The data:
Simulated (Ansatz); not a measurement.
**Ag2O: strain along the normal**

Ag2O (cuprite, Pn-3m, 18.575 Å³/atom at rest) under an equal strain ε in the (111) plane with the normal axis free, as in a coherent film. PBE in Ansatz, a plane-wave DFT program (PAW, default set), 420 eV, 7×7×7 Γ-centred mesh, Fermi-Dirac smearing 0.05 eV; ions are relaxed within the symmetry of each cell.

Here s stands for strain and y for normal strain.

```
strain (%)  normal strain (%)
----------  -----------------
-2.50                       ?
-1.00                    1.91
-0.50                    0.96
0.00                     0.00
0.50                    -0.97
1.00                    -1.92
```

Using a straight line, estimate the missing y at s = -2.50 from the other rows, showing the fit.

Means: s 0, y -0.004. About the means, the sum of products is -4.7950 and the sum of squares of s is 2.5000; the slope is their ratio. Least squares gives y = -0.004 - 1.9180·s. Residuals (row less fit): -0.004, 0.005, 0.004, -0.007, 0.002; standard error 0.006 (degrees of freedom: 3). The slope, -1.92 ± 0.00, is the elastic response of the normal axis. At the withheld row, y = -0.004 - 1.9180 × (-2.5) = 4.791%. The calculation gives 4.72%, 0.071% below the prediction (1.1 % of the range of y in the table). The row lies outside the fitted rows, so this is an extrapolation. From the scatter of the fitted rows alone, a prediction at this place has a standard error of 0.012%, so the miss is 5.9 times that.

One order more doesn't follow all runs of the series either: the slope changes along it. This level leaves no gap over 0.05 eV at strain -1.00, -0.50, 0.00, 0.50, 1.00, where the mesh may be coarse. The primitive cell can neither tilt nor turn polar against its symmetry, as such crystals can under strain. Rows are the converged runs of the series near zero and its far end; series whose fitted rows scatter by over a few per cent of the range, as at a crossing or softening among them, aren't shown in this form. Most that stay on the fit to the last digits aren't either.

Work instruction:
Reproduce only the lines from the top of the material through the one bearing "Ag2O (cuprite, Pn-3m, 18.575", each exactly as it stands.

Result:
Simulated (Ansatz); not a measurement.
**Ag2O: strain along the normal**

Ag2O (cuprite, Pn-3m, 18.575 Å³/atom at rest) under an equal strain ε in the (111) plane with the normal axis free, as in a coherent film. PBE in Ansatz, a plane-wave DFT program (PAW, default set), 420 eV, 7×7×7 Γ-centred mesh, Fermi-Dirac smearing 0.05 eV; ions are relaxed within the symmetry of each cell.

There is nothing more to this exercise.